• _BRIEF_
For the data below, restate word for word only the lines from the line containing "-0.0846 | 1.5573 |" through the line containing "Ansatz 0.2.0; basis: def2-TZVPP;", both ends included.

══════

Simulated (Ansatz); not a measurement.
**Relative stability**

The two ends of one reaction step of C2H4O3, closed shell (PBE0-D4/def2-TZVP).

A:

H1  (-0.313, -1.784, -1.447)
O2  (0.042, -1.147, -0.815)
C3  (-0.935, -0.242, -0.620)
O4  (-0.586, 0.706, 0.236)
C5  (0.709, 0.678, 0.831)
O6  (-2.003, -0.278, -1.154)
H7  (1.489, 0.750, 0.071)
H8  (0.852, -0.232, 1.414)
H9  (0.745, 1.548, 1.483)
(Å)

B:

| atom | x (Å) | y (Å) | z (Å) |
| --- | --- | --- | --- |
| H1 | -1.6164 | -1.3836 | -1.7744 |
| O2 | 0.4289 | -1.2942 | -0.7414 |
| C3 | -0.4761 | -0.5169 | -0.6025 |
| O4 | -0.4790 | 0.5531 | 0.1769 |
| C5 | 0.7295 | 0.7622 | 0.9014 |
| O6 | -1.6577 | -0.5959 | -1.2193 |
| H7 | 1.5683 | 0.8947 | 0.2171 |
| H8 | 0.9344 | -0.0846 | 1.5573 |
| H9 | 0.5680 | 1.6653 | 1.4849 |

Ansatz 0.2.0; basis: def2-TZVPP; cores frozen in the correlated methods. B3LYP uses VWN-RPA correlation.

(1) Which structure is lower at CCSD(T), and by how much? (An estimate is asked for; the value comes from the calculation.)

══════

• _TASK OUTPUT_
| H8 | 0.9344 | -0.0846 | 1.5573 |
| H9 | 0.5680 | 1.6653 | 1.4849 |

Ansatz 0.2.0; basis: def2-TZVPP; cores frozen in the correlated methods. B3LYP uses VWN-RPA correlation.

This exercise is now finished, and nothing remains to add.